:: Work item ::
Verbatim, and with nothing else, reproduce the data below from its first line through the line containing "## 1. The structure".

== Segment start ==

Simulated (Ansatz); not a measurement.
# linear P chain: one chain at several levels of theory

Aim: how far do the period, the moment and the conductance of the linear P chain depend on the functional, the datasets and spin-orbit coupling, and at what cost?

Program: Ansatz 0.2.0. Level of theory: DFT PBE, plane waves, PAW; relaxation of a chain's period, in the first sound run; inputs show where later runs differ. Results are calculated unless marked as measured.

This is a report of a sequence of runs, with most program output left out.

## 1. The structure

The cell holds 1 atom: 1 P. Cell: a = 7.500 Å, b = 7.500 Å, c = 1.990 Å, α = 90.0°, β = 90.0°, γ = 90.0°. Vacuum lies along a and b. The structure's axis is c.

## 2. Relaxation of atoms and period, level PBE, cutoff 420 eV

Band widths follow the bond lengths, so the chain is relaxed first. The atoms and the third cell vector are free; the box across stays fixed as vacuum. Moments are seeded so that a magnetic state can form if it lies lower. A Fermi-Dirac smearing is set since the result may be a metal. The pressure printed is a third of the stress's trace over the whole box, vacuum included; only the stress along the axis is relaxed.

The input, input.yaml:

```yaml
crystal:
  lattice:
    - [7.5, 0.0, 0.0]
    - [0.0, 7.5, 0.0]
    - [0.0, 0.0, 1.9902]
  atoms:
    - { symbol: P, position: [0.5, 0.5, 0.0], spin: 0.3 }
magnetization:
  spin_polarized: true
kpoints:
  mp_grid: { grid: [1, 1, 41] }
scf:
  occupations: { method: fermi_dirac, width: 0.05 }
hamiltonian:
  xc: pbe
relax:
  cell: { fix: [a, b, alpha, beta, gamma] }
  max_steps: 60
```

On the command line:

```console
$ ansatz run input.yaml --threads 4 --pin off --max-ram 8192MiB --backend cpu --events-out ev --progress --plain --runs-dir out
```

== Segment end ==

:: Written answer ::
Simulated (Ansatz); not a measurement.
# linear P chain: one chain at several levels of theory

Aim: how far do the period, the moment and the conductance of the linear P chain depend on the functional, the datasets and spin-orbit coupling, and at what cost?

Program: Ansatz 0.2.0. Level of theory: DFT PBE, plane waves, PAW; relaxation of a chain's period, in the first sound run; inputs show where later runs differ. Results are calculated unless marked as measured.

This is a report of a sequence of runs, with most program output left out.

## 1. The structure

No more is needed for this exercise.